# RECORD EXTRACTS
──────────

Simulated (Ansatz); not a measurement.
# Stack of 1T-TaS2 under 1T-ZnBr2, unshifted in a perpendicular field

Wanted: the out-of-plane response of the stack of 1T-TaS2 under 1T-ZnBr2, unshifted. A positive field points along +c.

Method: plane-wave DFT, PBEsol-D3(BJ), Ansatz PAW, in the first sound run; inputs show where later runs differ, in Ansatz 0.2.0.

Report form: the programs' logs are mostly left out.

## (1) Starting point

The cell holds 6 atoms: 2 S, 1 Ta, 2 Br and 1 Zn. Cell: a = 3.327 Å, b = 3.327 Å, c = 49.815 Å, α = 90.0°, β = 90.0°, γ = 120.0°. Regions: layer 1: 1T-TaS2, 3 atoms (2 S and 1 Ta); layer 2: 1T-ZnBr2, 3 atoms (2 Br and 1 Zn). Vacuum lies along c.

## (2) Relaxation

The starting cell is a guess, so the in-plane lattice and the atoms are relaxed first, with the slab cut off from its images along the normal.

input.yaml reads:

──────────

# WORK ORDER
Taking the listing above as the source, transcribe only the lines starting at the line with "## (2) Relaxation" and going through the line with "The starting cell", unaltered and with both ends included.

# TASK RESPONSE
## (2) Relaxation

The starting cell is a guess, so the in-plane lattice and the atoms are relaxed first, with the slab cut off from its images along the normal.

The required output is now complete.